*** DATA EXTRACT Section Begins ***

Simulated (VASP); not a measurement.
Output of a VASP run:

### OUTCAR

*** DATA EXTRACT Section Ends ***

* **REQUIRED ACTION**:
Verbatim output is expected for the lines from the start of the data to the line in which "Output of a" appears, both included.

* **ANSWER AREA**:
Simulated (VASP); not a measurement.
Output of a VASP run:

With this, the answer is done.